*Exercise data*
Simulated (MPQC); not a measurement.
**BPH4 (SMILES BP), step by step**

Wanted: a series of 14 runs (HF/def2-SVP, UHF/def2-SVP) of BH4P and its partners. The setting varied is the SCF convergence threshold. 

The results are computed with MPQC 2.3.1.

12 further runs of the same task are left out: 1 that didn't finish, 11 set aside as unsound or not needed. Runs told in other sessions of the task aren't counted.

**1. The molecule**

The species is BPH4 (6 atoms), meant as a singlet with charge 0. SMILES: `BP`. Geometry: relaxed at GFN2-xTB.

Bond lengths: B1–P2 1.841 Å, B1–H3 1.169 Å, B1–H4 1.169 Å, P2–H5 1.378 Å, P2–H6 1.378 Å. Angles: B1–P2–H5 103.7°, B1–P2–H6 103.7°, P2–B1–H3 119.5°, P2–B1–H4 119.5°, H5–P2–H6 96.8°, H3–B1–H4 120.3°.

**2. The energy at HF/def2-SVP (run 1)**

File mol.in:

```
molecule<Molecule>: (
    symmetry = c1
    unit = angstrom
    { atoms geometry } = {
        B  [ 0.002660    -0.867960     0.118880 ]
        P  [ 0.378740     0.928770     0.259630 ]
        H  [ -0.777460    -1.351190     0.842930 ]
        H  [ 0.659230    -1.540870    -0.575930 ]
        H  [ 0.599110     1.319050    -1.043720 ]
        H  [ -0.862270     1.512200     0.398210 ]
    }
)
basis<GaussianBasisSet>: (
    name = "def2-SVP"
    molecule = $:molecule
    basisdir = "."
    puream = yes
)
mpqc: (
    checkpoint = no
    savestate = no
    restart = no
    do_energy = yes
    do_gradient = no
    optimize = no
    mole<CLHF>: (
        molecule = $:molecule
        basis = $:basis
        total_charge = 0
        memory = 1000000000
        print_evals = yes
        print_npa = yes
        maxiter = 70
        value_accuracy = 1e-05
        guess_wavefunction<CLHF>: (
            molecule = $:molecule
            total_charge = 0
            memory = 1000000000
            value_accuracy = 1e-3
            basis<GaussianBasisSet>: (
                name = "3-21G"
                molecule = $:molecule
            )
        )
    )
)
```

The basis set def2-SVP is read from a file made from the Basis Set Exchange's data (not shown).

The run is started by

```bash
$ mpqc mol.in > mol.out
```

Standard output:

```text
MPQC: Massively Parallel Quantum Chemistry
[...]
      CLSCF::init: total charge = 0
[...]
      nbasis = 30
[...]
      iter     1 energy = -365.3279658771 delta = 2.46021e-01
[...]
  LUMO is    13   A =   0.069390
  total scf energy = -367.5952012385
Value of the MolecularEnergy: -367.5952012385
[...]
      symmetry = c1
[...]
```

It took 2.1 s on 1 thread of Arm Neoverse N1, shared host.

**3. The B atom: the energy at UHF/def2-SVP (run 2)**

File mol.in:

*Work order*
Output each line of the records above exactly, beginning at the first, and stop once the line containing "The results are computed with MPQC 2.3.1." has been output.

*Task solution*
Simulated (MPQC); not a measurement.
**BPH4 (SMILES BP), step by step**

Wanted: a series of 14 runs (HF/def2-SVP, UHF/def2-SVP) of BH4P and its partners. The setting varied is the SCF convergence threshold. 

The results are computed with MPQC 2.3.1.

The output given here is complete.